▸ Listed entries
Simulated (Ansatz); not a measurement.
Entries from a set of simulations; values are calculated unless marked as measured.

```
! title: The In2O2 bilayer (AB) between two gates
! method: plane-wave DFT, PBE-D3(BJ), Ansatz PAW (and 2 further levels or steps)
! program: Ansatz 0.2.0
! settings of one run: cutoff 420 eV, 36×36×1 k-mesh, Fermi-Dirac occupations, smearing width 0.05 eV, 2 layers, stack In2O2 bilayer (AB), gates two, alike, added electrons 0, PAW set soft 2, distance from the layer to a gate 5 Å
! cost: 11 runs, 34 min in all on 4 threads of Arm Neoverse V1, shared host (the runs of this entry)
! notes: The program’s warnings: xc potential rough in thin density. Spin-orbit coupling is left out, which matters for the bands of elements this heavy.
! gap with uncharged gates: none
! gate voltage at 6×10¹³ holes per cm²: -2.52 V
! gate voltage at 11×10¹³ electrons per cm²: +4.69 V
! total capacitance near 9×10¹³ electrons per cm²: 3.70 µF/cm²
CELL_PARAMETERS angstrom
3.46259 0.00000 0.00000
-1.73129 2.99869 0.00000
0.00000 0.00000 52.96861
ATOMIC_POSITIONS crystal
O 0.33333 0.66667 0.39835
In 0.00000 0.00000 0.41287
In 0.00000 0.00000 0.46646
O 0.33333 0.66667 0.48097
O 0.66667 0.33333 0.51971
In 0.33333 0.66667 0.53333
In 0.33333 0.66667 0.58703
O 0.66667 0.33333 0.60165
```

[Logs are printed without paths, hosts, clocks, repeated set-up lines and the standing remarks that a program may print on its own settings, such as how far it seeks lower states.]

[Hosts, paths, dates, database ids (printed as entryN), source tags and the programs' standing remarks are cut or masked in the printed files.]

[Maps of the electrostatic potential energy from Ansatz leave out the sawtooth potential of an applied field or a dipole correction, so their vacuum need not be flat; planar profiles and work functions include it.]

▸ Work item
With the first line being the one containing "[Logs are printed" and the last line the one containing "[Hosts, paths, dates, database", transcribe exactly the lines above that fall in that range.

▸ Solution
[Logs are printed without paths, hosts, clocks, repeated set-up lines and the standing remarks that a program may print on its own settings, such as how far it seeks lower states.]

[Hosts, paths, dates, database ids (printed as entryN), source tags and the programs' standing remarks are cut or masked in the printed files.]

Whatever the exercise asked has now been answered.